:: SOURCE DATA ::

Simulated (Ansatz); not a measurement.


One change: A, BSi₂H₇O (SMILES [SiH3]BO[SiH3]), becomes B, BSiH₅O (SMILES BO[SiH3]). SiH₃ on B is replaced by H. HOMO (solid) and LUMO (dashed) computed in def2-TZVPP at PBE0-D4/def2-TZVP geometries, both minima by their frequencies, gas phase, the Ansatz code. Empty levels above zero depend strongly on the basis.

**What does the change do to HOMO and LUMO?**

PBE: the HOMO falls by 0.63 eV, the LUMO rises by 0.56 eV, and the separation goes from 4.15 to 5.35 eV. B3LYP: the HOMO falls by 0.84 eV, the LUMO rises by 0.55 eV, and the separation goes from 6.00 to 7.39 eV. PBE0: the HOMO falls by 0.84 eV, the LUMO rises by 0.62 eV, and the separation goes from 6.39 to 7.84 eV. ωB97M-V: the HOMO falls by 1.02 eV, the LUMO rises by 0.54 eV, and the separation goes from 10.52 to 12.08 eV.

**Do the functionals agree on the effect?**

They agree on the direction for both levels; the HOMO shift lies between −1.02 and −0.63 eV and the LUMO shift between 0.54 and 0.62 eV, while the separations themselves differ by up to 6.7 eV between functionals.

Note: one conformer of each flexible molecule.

:::

**WORK INSTRUCTION**
Please return the lines above exactly, from the first one down to the line with "HOMO and LUMO?**", and stop after that line.

**TASK RESULT**
Simulated (Ansatz); not a measurement.


One change: A, BSi₂H₇O (SMILES [SiH3]BO[SiH3]), becomes B, BSiH₅O (SMILES BO[SiH3]). SiH₃ on B is replaced by H. HOMO (solid) and LUMO (dashed) computed in def2-TZVPP at PBE0-D4/def2-TZVP geometries, both minima by their frequencies, gas phase, the Ansatz code. Empty levels above zero depend strongly on the basis.

**What does the change do to HOMO and LUMO?**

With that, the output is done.